- [Dataset records]:
= Beginning of Section =
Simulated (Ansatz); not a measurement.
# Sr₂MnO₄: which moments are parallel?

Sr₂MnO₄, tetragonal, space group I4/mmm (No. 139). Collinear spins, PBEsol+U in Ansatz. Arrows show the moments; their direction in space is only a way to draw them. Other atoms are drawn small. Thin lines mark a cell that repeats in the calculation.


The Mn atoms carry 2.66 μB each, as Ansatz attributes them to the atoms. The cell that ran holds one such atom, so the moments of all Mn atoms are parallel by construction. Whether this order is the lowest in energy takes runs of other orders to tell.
= End of Section =

- [Required action]:
Copy every line above without altering a word.

- [Answer box]:
Simulated (Ansatz); not a measurement.
# Sr₂MnO₄: which moments are parallel?

Sr₂MnO₄, tetragonal, space group I4/mmm (No. 139). Collinear spins, PBEsol+U in Ansatz. Arrows show the moments; their direction in space is only a way to draw them. Other atoms are drawn small. Thin lines mark a cell that repeats in the calculation.


The Mn atoms carry 2.66 μB each, as Ansatz attributes them to the atoms. The cell that ran holds one such atom, so the moments of all Mn atoms are parallel by construction. Whether this order is the lowest in energy takes runs of other orders to tell.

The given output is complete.